• Dataset extract
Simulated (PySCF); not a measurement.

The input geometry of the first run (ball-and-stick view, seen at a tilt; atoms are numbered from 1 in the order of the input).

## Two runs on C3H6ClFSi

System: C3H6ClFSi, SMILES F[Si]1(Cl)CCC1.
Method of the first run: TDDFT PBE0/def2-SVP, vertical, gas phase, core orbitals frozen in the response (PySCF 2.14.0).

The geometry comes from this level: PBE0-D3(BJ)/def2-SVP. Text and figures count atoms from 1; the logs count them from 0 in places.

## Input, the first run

• Task item
Without changing anything, repeat the whole listing.

• Exercise response
Simulated (PySCF); not a measurement.

The input geometry of the first run (ball-and-stick view, seen at a tilt; atoms are numbered from 1 in the order of the input).

## Two runs on C3H6ClFSi

System: C3H6ClFSi, SMILES F[Si]1(Cl)CCC1.
Method of the first run: TDDFT PBE0/def2-SVP, vertical, gas phase, core orbitals frozen in the response (PySCF 2.14.0).

The geometry comes from this level: PBE0-D3(BJ)/def2-SVP. Text and figures count atoms from 1; the logs count them from 0 in places.

## Input, the first run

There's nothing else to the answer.